** Opening Provided data block **

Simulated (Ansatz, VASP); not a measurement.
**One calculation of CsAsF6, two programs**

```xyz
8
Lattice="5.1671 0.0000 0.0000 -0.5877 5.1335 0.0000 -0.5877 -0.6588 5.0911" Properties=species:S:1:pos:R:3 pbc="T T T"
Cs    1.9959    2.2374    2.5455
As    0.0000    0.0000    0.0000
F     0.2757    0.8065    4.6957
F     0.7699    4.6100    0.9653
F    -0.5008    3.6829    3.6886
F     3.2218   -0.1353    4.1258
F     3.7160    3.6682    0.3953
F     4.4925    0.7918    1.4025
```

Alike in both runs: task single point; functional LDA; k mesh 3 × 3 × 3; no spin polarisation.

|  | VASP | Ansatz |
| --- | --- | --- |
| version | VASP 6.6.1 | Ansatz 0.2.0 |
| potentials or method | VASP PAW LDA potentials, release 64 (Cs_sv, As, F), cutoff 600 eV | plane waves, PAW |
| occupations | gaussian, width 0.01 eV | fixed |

** Closing Provided data block **

Work request – Exact copy required. Retype all of the entries word for word.

Task answer –
Simulated (Ansatz, VASP); not a measurement.
**One calculation of CsAsF6, two programs**

```xyz
8
Lattice="5.1671 0.0000 0.0000 -0.5877 5.1335 0.0000 -0.5877 -0.6588 5.0911" Properties=species:S:1:pos:R:3 pbc="T T T"
Cs    1.9959    2.2374    2.5455
As    0.0000    0.0000    0.0000
F     0.2757    0.8065    4.6957
F     0.7699    4.6100    0.9653
F    -0.5008    3.6829    3.6886
F     3.2218   -0.1353    4.1258
F     3.7160    3.6682    0.3953
F     4.4925    0.7918    1.4025
```

Alike in both runs: task single point; functional LDA; k mesh 3 × 3 × 3; no spin polarisation.

|  | VASP | Ansatz |
| --- | --- | --- |
| version | VASP 6.6.1 | Ansatz 0.2.0 |
| potentials or method | VASP PAW LDA potentials, release 64 (Cs_sv, As, F), cutoff 600 eV | plane waves, PAW |
| occupations | gaussian, width 0.01 eV | fixed |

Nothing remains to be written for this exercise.